* [WORK ORDER]
Where the line containing "Potentials or basis: VASP" appears, end your copy; everything from the first line of the records below up to and including it must be reproduced exactly.

# # # # #

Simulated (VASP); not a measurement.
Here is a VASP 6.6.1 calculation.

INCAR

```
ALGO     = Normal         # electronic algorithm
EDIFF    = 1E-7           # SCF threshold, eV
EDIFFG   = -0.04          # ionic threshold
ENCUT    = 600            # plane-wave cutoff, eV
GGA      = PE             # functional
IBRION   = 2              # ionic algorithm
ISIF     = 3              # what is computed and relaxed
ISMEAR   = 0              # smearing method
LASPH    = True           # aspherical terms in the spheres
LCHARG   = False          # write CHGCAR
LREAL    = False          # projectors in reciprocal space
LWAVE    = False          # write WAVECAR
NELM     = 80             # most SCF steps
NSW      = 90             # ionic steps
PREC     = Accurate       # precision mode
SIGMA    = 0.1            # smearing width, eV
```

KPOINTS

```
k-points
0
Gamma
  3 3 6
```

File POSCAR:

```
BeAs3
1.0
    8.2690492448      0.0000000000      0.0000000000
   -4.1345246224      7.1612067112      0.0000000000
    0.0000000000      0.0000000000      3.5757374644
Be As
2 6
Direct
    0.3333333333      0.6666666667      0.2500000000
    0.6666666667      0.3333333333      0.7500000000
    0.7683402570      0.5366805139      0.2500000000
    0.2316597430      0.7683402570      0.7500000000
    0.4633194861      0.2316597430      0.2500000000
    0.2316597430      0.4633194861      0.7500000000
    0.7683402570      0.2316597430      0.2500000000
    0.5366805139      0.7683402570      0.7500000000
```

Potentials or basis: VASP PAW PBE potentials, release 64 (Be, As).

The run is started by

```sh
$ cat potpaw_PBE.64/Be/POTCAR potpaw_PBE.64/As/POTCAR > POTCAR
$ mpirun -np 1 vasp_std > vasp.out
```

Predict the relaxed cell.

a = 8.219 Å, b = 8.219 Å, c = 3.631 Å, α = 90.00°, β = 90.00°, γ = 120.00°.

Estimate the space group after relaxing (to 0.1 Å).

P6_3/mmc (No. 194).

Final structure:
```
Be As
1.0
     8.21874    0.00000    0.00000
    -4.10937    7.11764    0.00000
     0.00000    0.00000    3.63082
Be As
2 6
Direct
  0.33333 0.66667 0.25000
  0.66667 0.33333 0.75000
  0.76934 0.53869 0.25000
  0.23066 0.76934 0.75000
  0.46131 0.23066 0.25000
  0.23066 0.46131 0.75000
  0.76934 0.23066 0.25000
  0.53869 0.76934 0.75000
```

# # # # #

* [TASK ANSWER]
Simulated (VASP); not a measurement.
Here is a VASP 6.6.1 calculation.

INCAR

```
ALGO     = Normal         # electronic algorithm
EDIFF    = 1E-7           # SCF threshold, eV
EDIFFG   = -0.04          # ionic threshold
ENCUT    = 600            # plane-wave cutoff, eV
GGA      = PE             # functional
IBRION   = 2              # ionic algorithm
ISIF     = 3              # what is computed and relaxed
ISMEAR   = 0              # smearing method
LASPH    = True           # aspherical terms in the spheres
LCHARG   = False          # write CHGCAR
LREAL    = False          # projectors in reciprocal space
LWAVE    = False          # write WAVECAR
NELM     = 80             # most SCF steps
NSW      = 90             # ionic steps
PREC     = Accurate       # precision mode
SIGMA    = 0.1            # smearing width, eV
```

KPOINTS

```
k-points
0
Gamma
  3 3 6
```

File POSCAR:

```
BeAs3
1.0
    8.2690492448      0.0000000000      0.0000000000
   -4.1345246224      7.1612067112      0.0000000000
    0.0000000000      0.0000000000      3.5757374644
Be As
2 6
Direct
    0.3333333333      0.6666666667      0.2500000000
    0.6666666667      0.3333333333      0.7500000000
    0.7683402570      0.5366805139      0.2500000000
    0.2316597430      0.7683402570      0.7500000000
    0.4633194861      0.2316597430      0.2500000000
    0.2316597430      0.4633194861      0.7500000000
    0.7683402570      0.2316597430      0.2500000000
    0.5366805139      0.7683402570      0.7500000000
```

Potentials or basis: VASP PAW PBE potentials, release 64 (Be, As).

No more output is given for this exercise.